▶ **Provided material**:
.....

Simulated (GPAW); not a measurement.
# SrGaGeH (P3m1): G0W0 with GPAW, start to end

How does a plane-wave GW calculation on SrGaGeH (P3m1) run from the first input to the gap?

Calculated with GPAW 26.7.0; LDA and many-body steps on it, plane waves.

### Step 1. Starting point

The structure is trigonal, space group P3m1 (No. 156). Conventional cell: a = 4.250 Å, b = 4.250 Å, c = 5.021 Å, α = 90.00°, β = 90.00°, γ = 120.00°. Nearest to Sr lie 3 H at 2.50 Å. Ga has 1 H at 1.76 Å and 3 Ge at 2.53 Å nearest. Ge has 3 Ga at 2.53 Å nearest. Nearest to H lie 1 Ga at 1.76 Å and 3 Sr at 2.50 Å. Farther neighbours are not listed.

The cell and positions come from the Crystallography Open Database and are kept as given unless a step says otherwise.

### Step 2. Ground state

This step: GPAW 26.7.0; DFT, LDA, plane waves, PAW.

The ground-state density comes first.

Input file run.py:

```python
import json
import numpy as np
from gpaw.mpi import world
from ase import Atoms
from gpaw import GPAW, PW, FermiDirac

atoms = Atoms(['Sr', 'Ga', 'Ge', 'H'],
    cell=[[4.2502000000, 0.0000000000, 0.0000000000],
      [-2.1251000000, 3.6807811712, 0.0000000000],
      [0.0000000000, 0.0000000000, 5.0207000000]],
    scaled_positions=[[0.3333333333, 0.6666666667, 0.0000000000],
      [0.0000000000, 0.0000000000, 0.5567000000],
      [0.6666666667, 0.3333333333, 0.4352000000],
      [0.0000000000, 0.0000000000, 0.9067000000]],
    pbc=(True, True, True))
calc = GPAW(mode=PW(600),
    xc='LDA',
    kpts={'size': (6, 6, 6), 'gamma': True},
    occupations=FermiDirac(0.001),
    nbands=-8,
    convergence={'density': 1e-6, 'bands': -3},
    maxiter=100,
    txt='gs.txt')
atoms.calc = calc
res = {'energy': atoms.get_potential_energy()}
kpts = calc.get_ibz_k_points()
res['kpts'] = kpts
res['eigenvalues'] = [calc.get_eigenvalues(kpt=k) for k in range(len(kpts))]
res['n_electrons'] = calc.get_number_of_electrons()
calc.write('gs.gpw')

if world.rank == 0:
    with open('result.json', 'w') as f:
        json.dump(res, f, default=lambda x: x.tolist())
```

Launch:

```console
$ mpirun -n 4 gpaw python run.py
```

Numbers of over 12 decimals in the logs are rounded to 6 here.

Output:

.....

▶ **Work request**: Give back exactly the lines above starting at the line where "The ground-state density comes first." appears and ending at the line where "Numbers of over" appears, both included, with no other lines.

▶ **Exercise response**:
The ground-state density comes first.

Input file run.py:

```python
import json
import numpy as np
from gpaw.mpi import world
from ase import Atoms
from gpaw import GPAW, PW, FermiDirac

atoms = Atoms(['Sr', 'Ga', 'Ge', 'H'],
    cell=[[4.2502000000, 0.0000000000, 0.0000000000],
      [-2.1251000000, 3.6807811712, 0.0000000000],
      [0.0000000000, 0.0000000000, 5.0207000000]],
    scaled_positions=[[0.3333333333, 0.6666666667, 0.0000000000],
      [0.0000000000, 0.0000000000, 0.5567000000],
      [0.6666666667, 0.3333333333, 0.4352000000],
      [0.0000000000, 0.0000000000, 0.9067000000]],
    pbc=(True, True, True))
calc = GPAW(mode=PW(600),
    xc='LDA',
    kpts={'size': (6, 6, 6), 'gamma': True},
    occupations=FermiDirac(0.001),
    nbands=-8,
    convergence={'density': 1e-6, 'bands': -3},
    maxiter=100,
    txt='gs.txt')
atoms.calc = calc
res = {'energy': atoms.get_potential_energy()}
kpts = calc.get_ibz_k_points()
res['kpts'] = kpts
res['eigenvalues'] = [calc.get_eigenvalues(kpt=k) for k in range(len(kpts))]
res['n_electrons'] = calc.get_number_of_electrons()
calc.write('gs.gpw')

if world.rank == 0:
    with open('result.json', 'w') as f:
        json.dump(res, f, default=lambda x: x.tolist())
```

Launch:

```console
$ mpirun -n 4 gpaw python run.py
```

Numbers of over 12 decimals in the logs are rounded to 6 here.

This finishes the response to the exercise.